********
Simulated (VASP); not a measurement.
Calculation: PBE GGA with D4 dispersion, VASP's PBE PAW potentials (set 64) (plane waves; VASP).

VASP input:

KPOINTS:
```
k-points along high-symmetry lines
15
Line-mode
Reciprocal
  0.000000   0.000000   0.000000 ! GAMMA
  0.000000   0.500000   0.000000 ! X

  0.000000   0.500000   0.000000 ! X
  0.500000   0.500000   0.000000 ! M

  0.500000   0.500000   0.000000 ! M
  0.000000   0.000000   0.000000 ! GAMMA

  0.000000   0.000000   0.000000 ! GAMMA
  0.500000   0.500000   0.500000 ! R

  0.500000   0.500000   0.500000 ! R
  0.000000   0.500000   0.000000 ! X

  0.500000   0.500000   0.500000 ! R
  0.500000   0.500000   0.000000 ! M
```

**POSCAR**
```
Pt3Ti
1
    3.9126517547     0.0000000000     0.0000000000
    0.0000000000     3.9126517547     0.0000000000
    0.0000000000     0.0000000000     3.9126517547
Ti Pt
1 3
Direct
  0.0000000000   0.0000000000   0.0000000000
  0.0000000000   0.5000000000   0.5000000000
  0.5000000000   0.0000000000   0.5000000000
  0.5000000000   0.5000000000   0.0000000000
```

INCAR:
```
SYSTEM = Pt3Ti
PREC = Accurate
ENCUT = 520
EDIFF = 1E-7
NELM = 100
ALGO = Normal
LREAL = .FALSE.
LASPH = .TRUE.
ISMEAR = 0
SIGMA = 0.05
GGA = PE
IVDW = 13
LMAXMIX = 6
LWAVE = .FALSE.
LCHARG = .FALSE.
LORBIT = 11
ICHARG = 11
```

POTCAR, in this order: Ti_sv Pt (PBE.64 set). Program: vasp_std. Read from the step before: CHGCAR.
********

ACTIVITY → No line may be left out; the records are to be transcribed in full.

EXERCISE RESULT →
Simulated (VASP); not a measurement.
Calculation: PBE GGA with D4 dispersion, VASP's PBE PAW potentials (set 64) (plane waves; VASP).

VASP input:

KPOINTS:
```
k-points along high-symmetry lines
15
Line-mode
Reciprocal
  0.000000   0.000000   0.000000 ! GAMMA
  0.000000   0.500000   0.000000 ! X

  0.000000   0.500000   0.000000 ! X
  0.500000   0.500000   0.000000 ! M

  0.500000   0.500000   0.000000 ! M
  0.000000   0.000000   0.000000 ! GAMMA

  0.000000   0.000000   0.000000 ! GAMMA
  0.500000   0.500000   0.500000 ! R

  0.500000   0.500000   0.500000 ! R
  0.000000   0.500000   0.000000 ! X

  0.500000   0.500000   0.500000 ! R
  0.500000   0.500000   0.000000 ! M
```

**POSCAR**
```
Pt3Ti
1
    3.9126517547     0.0000000000     0.0000000000
    0.0000000000     3.9126517547     0.0000000000
    0.0000000000     0.0000000000     3.9126517547
Ti Pt
1 3
Direct
  0.0000000000   0.0000000000   0.0000000000
  0.0000000000   0.5000000000   0.5000000000
  0.5000000000   0.0000000000   0.5000000000
  0.5000000000   0.5000000000   0.0000000000
```

INCAR:
```
SYSTEM = Pt3Ti
PREC = Accurate
ENCUT = 520
EDIFF = 1E-7
NELM = 100
ALGO = Normal
LREAL = .FALSE.
LASPH = .TRUE.
ISMEAR = 0
SIGMA = 0.05
GGA = PE
IVDW = 13
LMAXMIX = 6
LWAVE = .FALSE.
LCHARG = .FALSE.
LORBIT = 11
ICHARG = 11
```

POTCAR, in this order: Ti_sv Pt (PBE.64 set). Program: vasp_std. Read from the step before: CHGCAR.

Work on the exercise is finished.